### Brief
Your answer must be the records, copied with no change.

====================
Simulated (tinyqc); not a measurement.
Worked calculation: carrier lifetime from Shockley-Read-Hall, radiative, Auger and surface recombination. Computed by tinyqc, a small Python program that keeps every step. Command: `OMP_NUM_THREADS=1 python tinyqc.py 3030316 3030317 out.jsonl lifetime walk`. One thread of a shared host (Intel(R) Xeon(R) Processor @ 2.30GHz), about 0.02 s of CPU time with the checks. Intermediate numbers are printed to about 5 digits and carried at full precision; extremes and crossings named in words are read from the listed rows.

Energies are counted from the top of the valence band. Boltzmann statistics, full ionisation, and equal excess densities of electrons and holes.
====================

### Exercise result
Simulated (tinyqc); not a measurement.
Worked calculation: carrier lifetime from Shockley-Read-Hall, radiative, Auger and surface recombination. Computed by tinyqc, a small Python program that keeps every step. Command: `OMP_NUM_THREADS=1 python tinyqc.py 3030316 3030317 out.jsonl lifetime walk`. One thread of a shared host (Intel(R) Xeon(R) Processor @ 2.30GHz), about 0.02 s of CPU time with the checks. Intermediate numbers are printed to about 5 digits and carried at full precision; extremes and crossings named in words are read from the listed rows.

Energies are counted from the top of the valence band. Boltzmann statistics, full ionisation, and equal excess densities of electrons and holes.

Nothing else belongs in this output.